************

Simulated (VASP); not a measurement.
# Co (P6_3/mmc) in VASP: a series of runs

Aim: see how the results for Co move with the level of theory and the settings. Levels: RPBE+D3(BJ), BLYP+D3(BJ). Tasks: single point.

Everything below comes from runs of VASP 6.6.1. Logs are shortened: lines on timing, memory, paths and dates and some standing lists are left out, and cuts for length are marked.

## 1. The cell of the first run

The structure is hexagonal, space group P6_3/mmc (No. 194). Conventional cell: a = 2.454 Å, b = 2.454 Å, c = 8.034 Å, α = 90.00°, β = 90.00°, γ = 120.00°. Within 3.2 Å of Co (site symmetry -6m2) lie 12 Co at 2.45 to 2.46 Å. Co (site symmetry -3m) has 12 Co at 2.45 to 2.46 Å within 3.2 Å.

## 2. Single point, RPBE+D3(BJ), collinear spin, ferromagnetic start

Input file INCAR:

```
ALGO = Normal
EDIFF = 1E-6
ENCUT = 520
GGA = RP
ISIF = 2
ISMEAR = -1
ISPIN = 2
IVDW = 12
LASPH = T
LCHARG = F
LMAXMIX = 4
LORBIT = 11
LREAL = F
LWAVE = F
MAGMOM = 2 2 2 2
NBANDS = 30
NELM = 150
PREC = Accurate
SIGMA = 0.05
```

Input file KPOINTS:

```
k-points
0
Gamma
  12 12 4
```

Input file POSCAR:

************

[Work request] Copy the listing in full. Match it word for word.

[Exercise answer]
Simulated (VASP); not a measurement.
# Co (P6_3/mmc) in VASP: a series of runs

Aim: see how the results for Co move with the level of theory and the settings. Levels: RPBE+D3(BJ), BLYP+D3(BJ). Tasks: single point.

Everything below comes from runs of VASP 6.6.1. Logs are shortened: lines on timing, memory, paths and dates and some standing lists are left out, and cuts for length are marked.

## 1. The cell of the first run

The structure is hexagonal, space group P6_3/mmc (No. 194). Conventional cell: a = 2.454 Å, b = 2.454 Å, c = 8.034 Å, α = 90.00°, β = 90.00°, γ = 120.00°. Within 3.2 Å of Co (site symmetry -6m2) lie 12 Co at 2.45 to 2.46 Å. Co (site symmetry -3m) has 12 Co at 2.45 to 2.46 Å within 3.2 Å.

## 2. Single point, RPBE+D3(BJ), collinear spin, ferromagnetic start

Input file INCAR:

```
ALGO = Normal
EDIFF = 1E-6
ENCUT = 520
GGA = RP
ISIF = 2
ISMEAR = -1
ISPIN = 2
IVDW = 12
LASPH = T
LCHARG = F
LMAXMIX = 4
LORBIT = 11
LREAL = F
LWAVE = F
MAGMOM = 2 2 2 2
NBANDS = 30
NELM = 150
PREC = Accurate
SIGMA = 0.05
```

Input file KPOINTS:

```
k-points
0
Gamma
  12 12 4
```

Input file POSCAR:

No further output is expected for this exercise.